▶ **INFORMATION**:
=== Begin Enclosure ===
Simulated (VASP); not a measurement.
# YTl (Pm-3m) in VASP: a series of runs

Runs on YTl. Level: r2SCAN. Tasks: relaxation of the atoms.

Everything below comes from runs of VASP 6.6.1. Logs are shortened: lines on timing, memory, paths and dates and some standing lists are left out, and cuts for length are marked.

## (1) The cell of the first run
=== End Enclosure ===

Produce the records once again, exactly as they stand above.

Simulated (VASP); not a measurement.
# YTl (Pm-3m) in VASP: a series of runs

Runs on YTl. Level: r2SCAN. Tasks: relaxation of the atoms.

Everything below comes from runs of VASP 6.6.1. Logs are shortened: lines on timing, memory, paths and dates and some standing lists are left out, and cuts for length are marked.

## (1) The cell of the first run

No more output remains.